## DATA SHOWN
★ ★ ★
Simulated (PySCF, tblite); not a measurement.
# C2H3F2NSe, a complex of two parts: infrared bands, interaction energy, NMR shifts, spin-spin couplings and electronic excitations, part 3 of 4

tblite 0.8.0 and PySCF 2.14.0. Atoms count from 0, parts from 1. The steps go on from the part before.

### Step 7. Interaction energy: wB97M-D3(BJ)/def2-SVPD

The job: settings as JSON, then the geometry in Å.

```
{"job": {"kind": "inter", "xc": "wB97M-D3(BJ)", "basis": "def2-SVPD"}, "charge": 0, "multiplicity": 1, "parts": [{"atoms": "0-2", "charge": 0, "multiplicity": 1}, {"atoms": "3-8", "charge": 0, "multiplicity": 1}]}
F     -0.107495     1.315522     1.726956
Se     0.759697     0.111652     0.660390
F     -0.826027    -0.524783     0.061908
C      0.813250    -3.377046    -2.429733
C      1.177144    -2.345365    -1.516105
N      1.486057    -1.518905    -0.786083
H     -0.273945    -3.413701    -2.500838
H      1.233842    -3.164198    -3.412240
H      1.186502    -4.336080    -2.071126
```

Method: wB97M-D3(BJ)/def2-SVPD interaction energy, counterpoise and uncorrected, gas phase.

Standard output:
★ ★ ★

## BRIEF
Transcribe the records above exactly, from the opening line down to and including the line with "Method: wB97M-D3(BJ)/def2-SVPD interaction".

## EXERCISE OUTPUT
Simulated (PySCF, tblite); not a measurement.
# C2H3F2NSe, a complex of two parts: infrared bands, interaction energy, NMR shifts, spin-spin couplings and electronic excitations, part 3 of 4

tblite 0.8.0 and PySCF 2.14.0. Atoms count from 0, parts from 1. The steps go on from the part before.

### Step 7. Interaction energy: wB97M-D3(BJ)/def2-SVPD

The job: settings as JSON, then the geometry in Å.

```
{"job": {"kind": "inter", "xc": "wB97M-D3(BJ)", "basis": "def2-SVPD"}, "charge": 0, "multiplicity": 1, "parts": [{"atoms": "0-2", "charge": 0, "multiplicity": 1}, {"atoms": "3-8", "charge": 0, "multiplicity": 1}]}
F     -0.107495     1.315522     1.726956
Se     0.759697     0.111652     0.660390
F     -0.826027    -0.524783     0.061908
C      0.813250    -3.377046    -2.429733
C      1.177144    -2.345365    -1.516105
N      1.486057    -1.518905    -0.786083
H     -0.273945    -3.413701    -2.500838
H      1.233842    -3.164198    -3.412240
H      1.186502    -4.336080    -2.071126
```

Method: wB97M-D3(BJ)/def2-SVPD interaction energy, counterpoise and uncorrected, gas phase.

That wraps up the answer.